Assignment: Word for word, restate the entries below from their first line through the line that contains "value (Å) |".

Information provided:
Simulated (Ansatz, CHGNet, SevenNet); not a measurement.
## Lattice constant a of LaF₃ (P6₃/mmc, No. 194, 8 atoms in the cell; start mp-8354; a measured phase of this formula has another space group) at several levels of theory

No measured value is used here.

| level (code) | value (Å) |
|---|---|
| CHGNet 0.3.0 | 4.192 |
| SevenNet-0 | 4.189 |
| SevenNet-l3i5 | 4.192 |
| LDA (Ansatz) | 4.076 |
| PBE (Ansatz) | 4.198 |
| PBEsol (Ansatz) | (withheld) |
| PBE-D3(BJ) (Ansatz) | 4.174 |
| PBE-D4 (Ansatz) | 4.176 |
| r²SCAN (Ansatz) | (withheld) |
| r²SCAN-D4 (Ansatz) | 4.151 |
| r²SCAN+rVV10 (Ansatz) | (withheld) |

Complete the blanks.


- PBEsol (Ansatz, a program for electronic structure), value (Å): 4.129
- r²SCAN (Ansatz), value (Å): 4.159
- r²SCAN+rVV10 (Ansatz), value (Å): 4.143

Exercise solution:
Simulated (Ansatz, CHGNet, SevenNet); not a measurement.
## Lattice constant a of LaF₃ (P6₃/mmc, No. 194, 8 atoms in the cell; start mp-8354; a measured phase of this formula has another space group) at several levels of theory

No measured value is used here.

| level (code) | value (Å) |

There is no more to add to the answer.